- _ENTRIES PROVIDED_
+++

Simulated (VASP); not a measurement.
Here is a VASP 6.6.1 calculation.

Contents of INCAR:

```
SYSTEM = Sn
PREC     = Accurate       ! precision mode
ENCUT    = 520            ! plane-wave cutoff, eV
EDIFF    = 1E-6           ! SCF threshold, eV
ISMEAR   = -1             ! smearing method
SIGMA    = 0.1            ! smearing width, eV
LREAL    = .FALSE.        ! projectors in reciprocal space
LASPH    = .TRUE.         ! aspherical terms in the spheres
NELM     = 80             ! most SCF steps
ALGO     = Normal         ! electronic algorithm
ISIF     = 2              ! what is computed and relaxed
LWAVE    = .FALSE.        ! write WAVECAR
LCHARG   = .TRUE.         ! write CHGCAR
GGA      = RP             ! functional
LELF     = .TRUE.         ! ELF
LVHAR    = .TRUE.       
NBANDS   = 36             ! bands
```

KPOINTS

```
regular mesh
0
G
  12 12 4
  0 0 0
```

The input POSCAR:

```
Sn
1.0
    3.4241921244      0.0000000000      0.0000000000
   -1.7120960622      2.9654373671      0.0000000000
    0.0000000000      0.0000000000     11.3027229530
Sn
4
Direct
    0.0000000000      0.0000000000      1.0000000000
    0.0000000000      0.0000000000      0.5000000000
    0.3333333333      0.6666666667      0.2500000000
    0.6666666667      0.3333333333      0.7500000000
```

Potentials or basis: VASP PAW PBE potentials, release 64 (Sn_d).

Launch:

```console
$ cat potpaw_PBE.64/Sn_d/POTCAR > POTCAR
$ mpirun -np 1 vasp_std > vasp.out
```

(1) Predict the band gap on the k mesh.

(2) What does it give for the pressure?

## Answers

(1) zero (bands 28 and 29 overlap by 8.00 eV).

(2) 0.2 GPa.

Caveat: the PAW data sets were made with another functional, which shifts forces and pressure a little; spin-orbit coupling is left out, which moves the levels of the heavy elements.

+++

- _ACTION ITEM_
When you answer, output each line of the data exactly as given, from its first line up to and including the one with "(2) 0.2 GPa.".

- _WRITTEN SOLUTION_
Simulated (VASP); not a measurement.
Here is a VASP 6.6.1 calculation.

Contents of INCAR:

```
SYSTEM = Sn
PREC     = Accurate       ! precision mode
ENCUT    = 520            ! plane-wave cutoff, eV
EDIFF    = 1E-6           ! SCF threshold, eV
ISMEAR   = -1             ! smearing method
SIGMA    = 0.1            ! smearing width, eV
LREAL    = .FALSE.        ! projectors in reciprocal space
LASPH    = .TRUE.         ! aspherical terms in the spheres
NELM     = 80             ! most SCF steps
ALGO     = Normal         ! electronic algorithm
ISIF     = 2              ! what is computed and relaxed
LWAVE    = .FALSE.        ! write WAVECAR
LCHARG   = .TRUE.         ! write CHGCAR
GGA      = RP             ! functional
LELF     = .TRUE.         ! ELF
LVHAR    = .TRUE.       
NBANDS   = 36             ! bands
```

KPOINTS

```
regular mesh
0
G
  12 12 4
  0 0 0
```

The input POSCAR:

```
Sn
1.0
    3.4241921244      0.0000000000      0.0000000000
   -1.7120960622      2.9654373671      0.0000000000
    0.0000000000      0.0000000000     11.3027229530
Sn
4
Direct
    0.0000000000      0.0000000000      1.0000000000
    0.0000000000      0.0000000000      0.5000000000
    0.3333333333      0.6666666667      0.2500000000
    0.6666666667      0.3333333333      0.7500000000
```

Potentials or basis: VASP PAW PBE potentials, release 64 (Sn_d).

Launch:

```console
$ cat potpaw_PBE.64/Sn_d/POTCAR > POTCAR
$ mpirun -np 1 vasp_std > vasp.out
```

(1) Predict the band gap on the k mesh.

(2) What does it give for the pressure?

## Answers

(1) zero (bands 28 and 29 overlap by 8.00 eV).

(2) 0.2 GPa.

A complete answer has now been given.